[[ Recorded information open ]]
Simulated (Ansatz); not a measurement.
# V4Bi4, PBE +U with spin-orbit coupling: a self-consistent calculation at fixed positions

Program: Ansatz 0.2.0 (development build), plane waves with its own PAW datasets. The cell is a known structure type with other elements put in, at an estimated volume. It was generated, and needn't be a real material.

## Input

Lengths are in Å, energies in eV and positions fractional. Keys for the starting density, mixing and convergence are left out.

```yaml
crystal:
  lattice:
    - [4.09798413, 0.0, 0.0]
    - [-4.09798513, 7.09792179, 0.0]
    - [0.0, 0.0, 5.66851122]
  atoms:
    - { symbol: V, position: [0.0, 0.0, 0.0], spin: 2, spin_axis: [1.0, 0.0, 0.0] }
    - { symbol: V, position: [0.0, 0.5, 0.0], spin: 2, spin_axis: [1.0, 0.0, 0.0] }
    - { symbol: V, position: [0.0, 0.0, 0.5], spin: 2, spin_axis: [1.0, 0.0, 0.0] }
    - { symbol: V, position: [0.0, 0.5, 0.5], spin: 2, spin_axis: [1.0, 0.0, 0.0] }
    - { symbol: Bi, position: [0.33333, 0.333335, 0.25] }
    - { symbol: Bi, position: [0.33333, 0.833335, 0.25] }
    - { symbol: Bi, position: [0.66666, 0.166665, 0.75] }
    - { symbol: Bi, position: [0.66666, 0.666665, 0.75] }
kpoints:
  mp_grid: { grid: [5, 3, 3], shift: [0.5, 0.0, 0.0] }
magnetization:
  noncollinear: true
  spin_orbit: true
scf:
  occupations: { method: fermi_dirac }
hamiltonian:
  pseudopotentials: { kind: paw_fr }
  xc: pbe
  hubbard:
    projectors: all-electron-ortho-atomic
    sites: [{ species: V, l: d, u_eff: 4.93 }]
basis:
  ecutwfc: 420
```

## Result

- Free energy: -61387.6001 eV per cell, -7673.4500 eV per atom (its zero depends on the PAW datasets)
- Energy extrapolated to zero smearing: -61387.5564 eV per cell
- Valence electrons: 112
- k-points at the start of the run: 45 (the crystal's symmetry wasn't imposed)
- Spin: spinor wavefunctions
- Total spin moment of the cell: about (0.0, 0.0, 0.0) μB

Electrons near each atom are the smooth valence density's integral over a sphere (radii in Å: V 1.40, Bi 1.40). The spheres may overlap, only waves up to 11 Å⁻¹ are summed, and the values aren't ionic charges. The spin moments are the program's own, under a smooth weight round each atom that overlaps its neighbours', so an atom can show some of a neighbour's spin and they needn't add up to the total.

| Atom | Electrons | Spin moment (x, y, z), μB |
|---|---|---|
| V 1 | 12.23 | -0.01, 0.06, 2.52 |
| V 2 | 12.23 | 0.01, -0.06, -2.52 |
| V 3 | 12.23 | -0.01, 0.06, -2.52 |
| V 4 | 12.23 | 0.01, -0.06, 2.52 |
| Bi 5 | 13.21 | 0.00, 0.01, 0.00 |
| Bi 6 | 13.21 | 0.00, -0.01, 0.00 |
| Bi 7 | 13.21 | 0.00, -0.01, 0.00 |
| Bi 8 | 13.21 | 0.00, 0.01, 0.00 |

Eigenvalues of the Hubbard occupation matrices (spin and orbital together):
[[ Recorded information closed ]]

# [Work task]
In the reply, include exactly the lines from the beginning of the entries above through the line holding "- Free energy: -61387.6001", and nothing besides.

# [Exercise answer]
Simulated (Ansatz); not a measurement.
# V4Bi4, PBE +U with spin-orbit coupling: a self-consistent calculation at fixed positions

Program: Ansatz 0.2.0 (development build), plane waves with its own PAW datasets. The cell is a known structure type with other elements put in, at an estimated volume. It was generated, and needn't be a real material.

## Input

Lengths are in Å, energies in eV and positions fractional. Keys for the starting density, mixing and convergence are left out.

```yaml
crystal:
  lattice:
    - [4.09798413, 0.0, 0.0]
    - [-4.09798513, 7.09792179, 0.0]
    - [0.0, 0.0, 5.66851122]
  atoms:
    - { symbol: V, position: [0.0, 0.0, 0.0], spin: 2, spin_axis: [1.0, 0.0, 0.0] }
    - { symbol: V, position: [0.0, 0.5, 0.0], spin: 2, spin_axis: [1.0, 0.0, 0.0] }
    - { symbol: V, position: [0.0, 0.0, 0.5], spin: 2, spin_axis: [1.0, 0.0, 0.0] }
    - { symbol: V, position: [0.0, 0.5, 0.5], spin: 2, spin_axis: [1.0, 0.0, 0.0] }
    - { symbol: Bi, position: [0.33333, 0.333335, 0.25] }
    - { symbol: Bi, position: [0.33333, 0.833335, 0.25] }
    - { symbol: Bi, position: [0.66666, 0.166665, 0.75] }
    - { symbol: Bi, position: [0.66666, 0.666665, 0.75] }
kpoints:
  mp_grid: { grid: [5, 3, 3], shift: [0.5, 0.0, 0.0] }
magnetization:
  noncollinear: true
  spin_orbit: true
scf:
  occupations: { method: fermi_dirac }
hamiltonian:
  pseudopotentials: { kind: paw_fr }
  xc: pbe
  hubbard:
    projectors: all-electron-ortho-atomic
    sites: [{ species: V, l: d, u_eff: 4.93 }]
basis:
  ecutwfc: 420
```

## Result

- Free energy: -61387.6001 eV per cell, -7673.4500 eV per atom (its zero depends on the PAW datasets)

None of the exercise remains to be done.